◆ **EXERCISE**:
Using the entries below, output each line exactly from the first through the one that contains "# Ta2Ni: densities".

◆ **GIVEN RECORDS**:
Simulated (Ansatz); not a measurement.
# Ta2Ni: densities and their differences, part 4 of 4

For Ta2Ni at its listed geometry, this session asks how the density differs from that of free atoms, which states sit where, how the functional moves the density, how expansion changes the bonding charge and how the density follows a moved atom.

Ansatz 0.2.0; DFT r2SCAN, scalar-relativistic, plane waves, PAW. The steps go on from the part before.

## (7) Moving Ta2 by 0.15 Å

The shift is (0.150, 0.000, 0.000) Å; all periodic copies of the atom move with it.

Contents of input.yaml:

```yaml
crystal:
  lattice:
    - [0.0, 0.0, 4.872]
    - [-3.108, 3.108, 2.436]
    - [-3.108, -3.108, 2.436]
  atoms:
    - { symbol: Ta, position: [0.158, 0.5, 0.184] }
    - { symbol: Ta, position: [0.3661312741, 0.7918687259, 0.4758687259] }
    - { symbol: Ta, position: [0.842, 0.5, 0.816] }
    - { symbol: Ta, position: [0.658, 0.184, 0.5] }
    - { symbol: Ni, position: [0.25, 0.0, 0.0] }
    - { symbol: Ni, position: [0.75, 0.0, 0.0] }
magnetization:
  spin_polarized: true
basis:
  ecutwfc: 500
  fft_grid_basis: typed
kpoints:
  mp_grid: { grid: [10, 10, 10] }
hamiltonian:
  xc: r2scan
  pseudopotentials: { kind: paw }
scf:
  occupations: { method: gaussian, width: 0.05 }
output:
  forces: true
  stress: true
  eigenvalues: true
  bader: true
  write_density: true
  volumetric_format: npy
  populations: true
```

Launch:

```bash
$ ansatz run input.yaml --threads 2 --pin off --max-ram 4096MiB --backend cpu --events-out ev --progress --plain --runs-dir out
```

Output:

◆ **TASK RESULT**:
Simulated (Ansatz); not a measurement.
# Ta2Ni: densities and their differences, part 4 of 4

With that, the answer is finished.